→ Supplied records:
= Beginning of Section =
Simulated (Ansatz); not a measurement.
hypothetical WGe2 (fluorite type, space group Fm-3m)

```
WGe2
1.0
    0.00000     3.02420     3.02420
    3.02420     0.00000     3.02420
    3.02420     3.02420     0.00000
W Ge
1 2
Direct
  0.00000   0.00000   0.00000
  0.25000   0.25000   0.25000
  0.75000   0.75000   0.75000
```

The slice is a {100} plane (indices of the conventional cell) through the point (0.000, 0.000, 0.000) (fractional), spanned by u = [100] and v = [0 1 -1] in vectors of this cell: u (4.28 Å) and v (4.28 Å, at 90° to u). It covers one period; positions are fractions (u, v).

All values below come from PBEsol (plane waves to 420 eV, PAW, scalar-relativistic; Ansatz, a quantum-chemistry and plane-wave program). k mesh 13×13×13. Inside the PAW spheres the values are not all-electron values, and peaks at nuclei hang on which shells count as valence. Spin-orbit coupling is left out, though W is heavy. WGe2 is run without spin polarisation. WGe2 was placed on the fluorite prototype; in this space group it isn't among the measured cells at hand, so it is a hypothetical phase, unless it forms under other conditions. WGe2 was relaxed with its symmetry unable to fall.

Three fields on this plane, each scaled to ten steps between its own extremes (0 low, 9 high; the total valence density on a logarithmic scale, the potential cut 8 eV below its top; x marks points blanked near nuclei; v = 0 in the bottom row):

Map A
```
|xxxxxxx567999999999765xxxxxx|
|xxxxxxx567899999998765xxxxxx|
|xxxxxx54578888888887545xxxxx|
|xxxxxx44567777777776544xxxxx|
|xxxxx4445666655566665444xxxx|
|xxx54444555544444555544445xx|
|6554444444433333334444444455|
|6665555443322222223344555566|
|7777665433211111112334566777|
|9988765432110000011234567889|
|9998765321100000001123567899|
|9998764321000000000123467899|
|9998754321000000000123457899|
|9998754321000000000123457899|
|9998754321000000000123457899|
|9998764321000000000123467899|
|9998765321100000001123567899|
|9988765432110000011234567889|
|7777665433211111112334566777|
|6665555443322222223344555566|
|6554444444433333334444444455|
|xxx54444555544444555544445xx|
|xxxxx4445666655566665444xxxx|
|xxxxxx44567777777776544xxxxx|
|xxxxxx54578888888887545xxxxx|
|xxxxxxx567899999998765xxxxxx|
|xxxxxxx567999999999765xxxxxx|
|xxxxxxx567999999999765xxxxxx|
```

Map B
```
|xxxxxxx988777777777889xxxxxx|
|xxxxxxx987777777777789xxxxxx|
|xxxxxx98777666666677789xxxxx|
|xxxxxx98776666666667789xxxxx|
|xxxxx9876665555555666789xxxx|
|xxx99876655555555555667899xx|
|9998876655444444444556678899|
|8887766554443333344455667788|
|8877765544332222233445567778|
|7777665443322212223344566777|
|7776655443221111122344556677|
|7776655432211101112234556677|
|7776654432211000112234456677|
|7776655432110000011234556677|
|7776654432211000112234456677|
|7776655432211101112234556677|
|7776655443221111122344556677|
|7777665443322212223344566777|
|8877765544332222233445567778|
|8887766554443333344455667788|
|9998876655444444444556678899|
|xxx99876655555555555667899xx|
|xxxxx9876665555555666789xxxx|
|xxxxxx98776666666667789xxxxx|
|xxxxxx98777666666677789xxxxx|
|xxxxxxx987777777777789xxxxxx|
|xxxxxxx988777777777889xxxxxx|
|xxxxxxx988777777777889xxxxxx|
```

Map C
= End of Section =

→ Work task: Exactly as written, repeat the lines from the start of the listing through the line containing "The slice is", both included.

→ Exercise solution:
Simulated (Ansatz); not a measurement.
hypothetical WGe2 (fluorite type, space group Fm-3m)

```
WGe2
1.0
    0.00000     3.02420     3.02420
    3.02420     0.00000     3.02420
    3.02420     3.02420     0.00000
W Ge
1 2
Direct
  0.00000   0.00000   0.00000
  0.25000   0.25000   0.25000
  0.75000   0.75000   0.75000
```

The slice is a {100} plane (indices of the conventional cell) through the point (0.000, 0.000, 0.000) (fractional), spanned by u = [100] and v = [0 1 -1] in vectors of this cell: u (4.28 Å) and v (4.28 Å, at 90° to u). It covers one period; positions are fractions (u, v).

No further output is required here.